Dataset excerpts below:

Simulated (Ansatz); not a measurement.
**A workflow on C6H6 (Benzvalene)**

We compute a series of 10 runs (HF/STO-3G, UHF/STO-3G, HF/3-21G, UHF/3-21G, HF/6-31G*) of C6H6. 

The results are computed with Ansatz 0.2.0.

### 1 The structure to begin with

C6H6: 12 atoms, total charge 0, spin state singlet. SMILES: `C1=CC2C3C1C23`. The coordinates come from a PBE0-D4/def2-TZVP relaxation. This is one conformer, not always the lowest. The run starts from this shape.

End of Dataset excerpts.

> **Work task**:
Write out all of the records exactly as they stand above.

> **Response box**:
Simulated (Ansatz); not a measurement.
**A workflow on C6H6 (Benzvalene)**

We compute a series of 10 runs (HF/STO-3G, UHF/STO-3G, HF/3-21G, UHF/3-21G, HF/6-31G*) of C6H6. 

The results are computed with Ansatz 0.2.0.

### 1 The structure to begin with

C6H6: 12 atoms, total charge 0, spin state singlet. SMILES: `C1=CC2C3C1C23`. The coordinates come from a PBE0-D4/def2-TZVP relaxation. This is one conformer, not always the lowest. The run starts from this shape.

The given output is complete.